*Task item*. The reply must consist of the entire listing, reproduced exactly.

*Stored data*.
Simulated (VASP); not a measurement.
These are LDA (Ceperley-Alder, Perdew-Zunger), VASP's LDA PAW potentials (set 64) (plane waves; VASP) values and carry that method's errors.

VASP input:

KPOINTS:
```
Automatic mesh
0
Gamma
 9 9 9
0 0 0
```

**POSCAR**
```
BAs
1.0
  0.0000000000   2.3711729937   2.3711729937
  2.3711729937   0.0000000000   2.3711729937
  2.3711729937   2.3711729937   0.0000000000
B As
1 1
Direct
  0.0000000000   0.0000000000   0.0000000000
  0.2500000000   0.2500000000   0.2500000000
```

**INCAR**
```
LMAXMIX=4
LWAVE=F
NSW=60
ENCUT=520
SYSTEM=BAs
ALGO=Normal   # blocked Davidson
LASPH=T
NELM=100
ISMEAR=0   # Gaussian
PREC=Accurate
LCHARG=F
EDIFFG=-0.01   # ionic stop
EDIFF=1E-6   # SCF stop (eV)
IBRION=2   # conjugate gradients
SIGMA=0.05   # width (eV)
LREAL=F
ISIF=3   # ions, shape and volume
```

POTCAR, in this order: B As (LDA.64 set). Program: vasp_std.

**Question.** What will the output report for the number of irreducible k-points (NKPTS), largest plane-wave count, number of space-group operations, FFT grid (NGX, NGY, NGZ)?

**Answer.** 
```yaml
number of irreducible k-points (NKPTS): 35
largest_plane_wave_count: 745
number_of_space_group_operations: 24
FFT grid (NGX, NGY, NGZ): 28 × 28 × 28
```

*Response area*.
Simulated (VASP); not a measurement.
These are LDA (Ceperley-Alder, Perdew-Zunger), VASP's LDA PAW potentials (set 64) (plane waves; VASP) values and carry that method's errors.

VASP input:

KPOINTS:
```
Automatic mesh
0
Gamma
 9 9 9
0 0 0
```

**POSCAR**
```
BAs
1.0
  0.0000000000   2.3711729937   2.3711729937
  2.3711729937   0.0000000000   2.3711729937
  2.3711729937   2.3711729937   0.0000000000
B As
1 1
Direct
  0.0000000000   0.0000000000   0.0000000000
  0.2500000000   0.2500000000   0.2500000000
```

**INCAR**
```
LMAXMIX=4
LWAVE=F
NSW=60
ENCUT=520
SYSTEM=BAs
ALGO=Normal   # blocked Davidson
LASPH=T
NELM=100
ISMEAR=0   # Gaussian
PREC=Accurate
LCHARG=F
EDIFFG=-0.01   # ionic stop
EDIFF=1E-6   # SCF stop (eV)
IBRION=2   # conjugate gradients
SIGMA=0.05   # width (eV)
LREAL=F
ISIF=3   # ions, shape and volume
```

POTCAR, in this order: B As (LDA.64 set). Program: vasp_std.

**Question.** What will the output report for the number of irreducible k-points (NKPTS), largest plane-wave count, number of space-group operations, FFT grid (NGX, NGY, NGZ)?

**Answer.** 
```yaml
number of irreducible k-points (NKPTS): 35
largest_plane_wave_count: 745
number_of_space_group_operations: 24
FFT grid (NGX, NGY, NGZ): 28 × 28 × 28
```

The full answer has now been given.